== REQUIRED ACTION ==
Could every line of the data be printed exactly as it reads?

== PROVIDED MATERIAL ==
+ + +

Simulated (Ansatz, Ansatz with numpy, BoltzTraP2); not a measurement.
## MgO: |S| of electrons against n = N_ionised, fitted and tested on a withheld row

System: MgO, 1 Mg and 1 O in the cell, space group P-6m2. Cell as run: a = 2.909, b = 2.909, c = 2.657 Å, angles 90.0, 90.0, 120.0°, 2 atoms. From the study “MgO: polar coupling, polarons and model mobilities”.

+ + +

== EXERCISE RESULT ==
Simulated (Ansatz, Ansatz with numpy, BoltzTraP2); not a measurement.
## MgO: |S| of electrons against n = N_ionised, fitted and tested on a withheld row

System: MgO, 1 Mg and 1 O in the cell, space group P-6m2. Cell as run: a = 2.909, b = 2.909, c = 2.657 Å, angles 90.0, 90.0, 120.0°, 2 atoms. From the study “MgO: polar coupling, polarons and model mobilities”.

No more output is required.